▶ [DATASET RECORDS]
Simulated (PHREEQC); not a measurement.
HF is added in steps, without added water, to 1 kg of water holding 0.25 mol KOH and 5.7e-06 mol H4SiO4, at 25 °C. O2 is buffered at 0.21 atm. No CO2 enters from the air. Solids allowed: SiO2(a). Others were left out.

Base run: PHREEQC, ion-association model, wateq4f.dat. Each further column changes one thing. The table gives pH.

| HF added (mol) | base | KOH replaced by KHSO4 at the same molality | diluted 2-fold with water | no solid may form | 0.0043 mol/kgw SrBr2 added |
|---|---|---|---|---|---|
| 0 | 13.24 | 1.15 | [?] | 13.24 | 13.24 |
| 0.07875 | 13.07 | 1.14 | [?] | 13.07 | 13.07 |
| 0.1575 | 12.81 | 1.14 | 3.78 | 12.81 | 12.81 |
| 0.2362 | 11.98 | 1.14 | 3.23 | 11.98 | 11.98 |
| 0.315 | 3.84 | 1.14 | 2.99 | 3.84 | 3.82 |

▶ [WORK REQUEST] Return each entry from the material above exactly as it appears.

▶ [EXERCISE RESPONSE]
Simulated (PHREEQC); not a measurement.
HF is added in steps, without added water, to 1 kg of water holding 0.25 mol KOH and 5.7e-06 mol H4SiO4, at 25 °C. O2 is buffered at 0.21 atm. No CO2 enters from the air. Solids allowed: SiO2(a). Others were left out.

Base run: PHREEQC, ion-association model, wateq4f.dat. Each further column changes one thing. The table gives pH.

| HF added (mol) | base | KOH replaced by KHSO4 at the same molality | diluted 2-fold with water | no solid may form | 0.0043 mol/kgw SrBr2 added |
|---|---|---|---|---|---|
| 0 | 13.24 | 1.15 | [?] | 13.24 | 13.24 |
| 0.07875 | 13.07 | 1.14 | [?] | 13.07 | 13.07 |
| 0.1575 | 12.81 | 1.14 | 3.78 | 12.81 | 12.81 |
| 0.2362 | 11.98 | 1.14 | 3.23 | 11.98 | 11.98 |
| 0.315 | 3.84 | 1.14 | 2.99 | 3.84 | 3.82 |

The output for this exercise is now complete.